═══ Recorded information
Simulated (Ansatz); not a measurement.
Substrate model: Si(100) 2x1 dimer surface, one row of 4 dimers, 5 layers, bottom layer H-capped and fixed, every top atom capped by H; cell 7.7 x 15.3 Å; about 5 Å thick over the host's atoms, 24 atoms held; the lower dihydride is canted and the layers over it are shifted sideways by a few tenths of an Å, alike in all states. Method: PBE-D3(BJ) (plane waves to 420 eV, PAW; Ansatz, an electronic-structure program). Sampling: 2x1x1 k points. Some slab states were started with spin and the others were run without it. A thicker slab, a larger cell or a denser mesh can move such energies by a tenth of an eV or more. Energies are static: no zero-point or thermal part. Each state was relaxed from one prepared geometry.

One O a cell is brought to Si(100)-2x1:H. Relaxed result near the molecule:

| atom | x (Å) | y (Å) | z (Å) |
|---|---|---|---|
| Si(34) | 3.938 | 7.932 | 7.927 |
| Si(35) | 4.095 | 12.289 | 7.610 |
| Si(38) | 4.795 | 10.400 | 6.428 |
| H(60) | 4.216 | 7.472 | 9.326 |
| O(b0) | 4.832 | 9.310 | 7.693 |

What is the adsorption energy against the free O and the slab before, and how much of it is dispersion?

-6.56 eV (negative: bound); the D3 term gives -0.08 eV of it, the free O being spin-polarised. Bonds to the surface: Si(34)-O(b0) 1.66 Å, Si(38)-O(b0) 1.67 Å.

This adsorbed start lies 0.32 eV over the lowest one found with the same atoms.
══════

## Work item
If a line comes after the one containing "-6.56 eV (negative: bound);", leave it out; set down every line of the data before it, and that line itself, exactly.

## Reply
Simulated (Ansatz); not a measurement.
Substrate model: Si(100) 2x1 dimer surface, one row of 4 dimers, 5 layers, bottom layer H-capped and fixed, every top atom capped by H; cell 7.7 x 15.3 Å; about 5 Å thick over the host's atoms, 24 atoms held; the lower dihydride is canted and the layers over it are shifted sideways by a few tenths of an Å, alike in all states. Method: PBE-D3(BJ) (plane waves to 420 eV, PAW; Ansatz, an electronic-structure program). Sampling: 2x1x1 k points. Some slab states were started with spin and the others were run without it. A thicker slab, a larger cell or a denser mesh can move such energies by a tenth of an eV or more. Energies are static: no zero-point or thermal part. Each state was relaxed from one prepared geometry.

One O a cell is brought to Si(100)-2x1:H. Relaxed result near the molecule:

| atom | x (Å) | y (Å) | z (Å) |
|---|---|---|---|
| Si(34) | 3.938 | 7.932 | 7.927 |
| Si(35) | 4.095 | 12.289 | 7.610 |
| Si(38) | 4.795 | 10.400 | 6.428 |
| H(60) | 4.216 | 7.472 | 9.326 |
| O(b0) | 4.832 | 9.310 | 7.693 |

What is the adsorption energy against the free O and the slab before, and how much of it is dispersion?

-6.56 eV (negative: bound); the D3 term gives -0.08 eV of it, the free O being spin-polarised. Bonds to the surface: Si(34)-O(b0) 1.66 Å, Si(38)-O(b0) 1.67 Å.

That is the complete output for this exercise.